******

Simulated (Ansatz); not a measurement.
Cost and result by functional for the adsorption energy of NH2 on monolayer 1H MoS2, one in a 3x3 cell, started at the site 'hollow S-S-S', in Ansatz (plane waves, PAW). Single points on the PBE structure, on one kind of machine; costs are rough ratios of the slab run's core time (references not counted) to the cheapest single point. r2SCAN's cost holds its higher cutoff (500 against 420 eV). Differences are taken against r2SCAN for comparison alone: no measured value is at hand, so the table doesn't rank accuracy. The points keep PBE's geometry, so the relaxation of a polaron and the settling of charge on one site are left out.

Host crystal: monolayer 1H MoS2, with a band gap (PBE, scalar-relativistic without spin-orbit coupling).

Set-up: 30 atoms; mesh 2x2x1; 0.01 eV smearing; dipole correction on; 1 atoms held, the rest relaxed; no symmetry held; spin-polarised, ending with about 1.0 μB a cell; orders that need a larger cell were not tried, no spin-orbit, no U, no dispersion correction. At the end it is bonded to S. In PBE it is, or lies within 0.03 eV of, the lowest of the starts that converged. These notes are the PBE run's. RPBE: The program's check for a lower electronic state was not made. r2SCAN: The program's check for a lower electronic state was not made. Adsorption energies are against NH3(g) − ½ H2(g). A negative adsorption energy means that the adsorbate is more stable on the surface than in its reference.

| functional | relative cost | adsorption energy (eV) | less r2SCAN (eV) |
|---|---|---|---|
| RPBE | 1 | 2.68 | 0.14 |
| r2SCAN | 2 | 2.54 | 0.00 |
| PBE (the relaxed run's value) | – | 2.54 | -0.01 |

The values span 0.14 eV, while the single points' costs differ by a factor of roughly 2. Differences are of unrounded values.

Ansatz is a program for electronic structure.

******

● Assignment
Look at the material above and copy, word for word, its lines from the first through the one containing "The values span".

● Result
Simulated (Ansatz); not a measurement.
Cost and result by functional for the adsorption energy of NH2 on monolayer 1H MoS2, one in a 3x3 cell, started at the site 'hollow S-S-S', in Ansatz (plane waves, PAW). Single points on the PBE structure, on one kind of machine; costs are rough ratios of the slab run's core time (references not counted) to the cheapest single point. r2SCAN's cost holds its higher cutoff (500 against 420 eV). Differences are taken against r2SCAN for comparison alone: no measured value is at hand, so the table doesn't rank accuracy. The points keep PBE's geometry, so the relaxation of a polaron and the settling of charge on one site are left out.

Host crystal: monolayer 1H MoS2, with a band gap (PBE, scalar-relativistic without spin-orbit coupling).

Set-up: 30 atoms; mesh 2x2x1; 0.01 eV smearing; dipole correction on; 1 atoms held, the rest relaxed; no symmetry held; spin-polarised, ending with about 1.0 μB a cell; orders that need a larger cell were not tried, no spin-orbit, no U, no dispersion correction. At the end it is bonded to S. In PBE it is, or lies within 0.03 eV of, the lowest of the starts that converged. These notes are the PBE run's. RPBE: The program's check for a lower electronic state was not made. r2SCAN: The program's check for a lower electronic state was not made. Adsorption energies are against NH3(g) − ½ H2(g). A negative adsorption energy means that the adsorbate is more stable on the surface than in its reference.

| functional | relative cost | adsorption energy (eV) | less r2SCAN (eV) |
|---|---|---|---|
| RPBE | 1 | 2.68 | 0.14 |
| r2SCAN | 2 | 2.54 | 0.00 |
| PBE (the relaxed run's value) | – | 2.54 | -0.01 |

The values span 0.14 eV, while the single points' costs differ by a factor of roughly 2. Differences are of unrounded values.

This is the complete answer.